- Data to examine:
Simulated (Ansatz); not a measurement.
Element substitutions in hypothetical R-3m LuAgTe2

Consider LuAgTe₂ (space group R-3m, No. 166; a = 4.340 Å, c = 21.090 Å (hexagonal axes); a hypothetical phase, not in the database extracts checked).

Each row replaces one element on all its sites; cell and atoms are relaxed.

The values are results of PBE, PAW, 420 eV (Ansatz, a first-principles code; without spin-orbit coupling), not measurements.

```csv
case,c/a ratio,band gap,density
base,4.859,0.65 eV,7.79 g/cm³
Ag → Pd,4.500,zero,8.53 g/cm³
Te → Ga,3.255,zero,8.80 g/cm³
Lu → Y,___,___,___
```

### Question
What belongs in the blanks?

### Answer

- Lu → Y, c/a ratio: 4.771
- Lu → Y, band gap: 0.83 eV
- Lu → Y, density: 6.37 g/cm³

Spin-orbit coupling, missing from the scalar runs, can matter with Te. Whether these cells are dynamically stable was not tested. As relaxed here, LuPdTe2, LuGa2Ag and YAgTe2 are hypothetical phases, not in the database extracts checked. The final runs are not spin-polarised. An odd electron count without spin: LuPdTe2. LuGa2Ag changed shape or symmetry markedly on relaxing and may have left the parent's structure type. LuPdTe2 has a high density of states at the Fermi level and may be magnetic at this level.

- Brief: Begin at the first line of the records above and restate each line word for word, stopping after the line with "- Lu → Y, density: 6.37 g/cm³".

- Result:
Simulated (Ansatz); not a measurement.
Element substitutions in hypothetical R-3m LuAgTe2

Consider LuAgTe₂ (space group R-3m, No. 166; a = 4.340 Å, c = 21.090 Å (hexagonal axes); a hypothetical phase, not in the database extracts checked).

Each row replaces one element on all its sites; cell and atoms are relaxed.

The values are results of PBE, PAW, 420 eV (Ansatz, a first-principles code; without spin-orbit coupling), not measurements.

```csv
case,c/a ratio,band gap,density
base,4.859,0.65 eV,7.79 g/cm³
Ag → Pd,4.500,zero,8.53 g/cm³
Te → Ga,3.255,zero,8.80 g/cm³
Lu → Y,___,___,___
```

### Question
What belongs in the blanks?

### Answer

- Lu → Y, c/a ratio: 4.771
- Lu → Y, band gap: 0.83 eV
- Lu → Y, density: 6.37 g/cm³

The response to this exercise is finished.